**LISTED RECORDS**
---+---
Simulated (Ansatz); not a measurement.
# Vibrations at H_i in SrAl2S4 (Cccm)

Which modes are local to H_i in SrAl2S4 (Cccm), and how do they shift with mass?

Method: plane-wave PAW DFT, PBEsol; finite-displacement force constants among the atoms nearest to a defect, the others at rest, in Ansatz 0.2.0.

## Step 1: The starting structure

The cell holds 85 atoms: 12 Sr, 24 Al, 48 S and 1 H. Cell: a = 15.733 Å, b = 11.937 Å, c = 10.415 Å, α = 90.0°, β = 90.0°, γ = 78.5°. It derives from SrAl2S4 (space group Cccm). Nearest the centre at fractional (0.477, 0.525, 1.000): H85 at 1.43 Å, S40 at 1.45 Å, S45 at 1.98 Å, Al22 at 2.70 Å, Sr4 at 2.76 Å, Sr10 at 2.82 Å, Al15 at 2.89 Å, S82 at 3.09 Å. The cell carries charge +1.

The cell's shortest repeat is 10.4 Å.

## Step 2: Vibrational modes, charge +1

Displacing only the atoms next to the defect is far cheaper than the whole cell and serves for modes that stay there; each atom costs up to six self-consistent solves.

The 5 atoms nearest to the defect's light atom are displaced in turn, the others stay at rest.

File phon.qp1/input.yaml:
---+---

Repeat, character for character, the lines of the material above from the line with "Which modes are" through the line with "The 5 atoms".

Which modes are local to H_i in SrAl2S4 (Cccm), and how do they shift with mass?

Method: plane-wave PAW DFT, PBEsol; finite-displacement force constants among the atoms nearest to a defect, the others at rest, in Ansatz 0.2.0.

## Step 1: The starting structure

The cell holds 85 atoms: 12 Sr, 24 Al, 48 S and 1 H. Cell: a = 15.733 Å, b = 11.937 Å, c = 10.415 Å, α = 90.0°, β = 90.0°, γ = 78.5°. It derives from SrAl2S4 (space group Cccm). Nearest the centre at fractional (0.477, 0.525, 1.000): H85 at 1.43 Å, S40 at 1.45 Å, S45 at 1.98 Å, Al22 at 2.70 Å, Sr4 at 2.76 Å, Sr10 at 2.82 Å, Al15 at 2.89 Å, S82 at 3.09 Å. The cell carries charge +1.

The cell's shortest repeat is 10.4 Å.

## Step 2: Vibrational modes, charge +1

Displacing only the atoms next to the defect is far cheaper than the whole cell and serves for modes that stay there; each atom costs up to six self-consistent solves.

The 5 atoms nearest to the defect's light atom are displaced in turn, the others stay at rest.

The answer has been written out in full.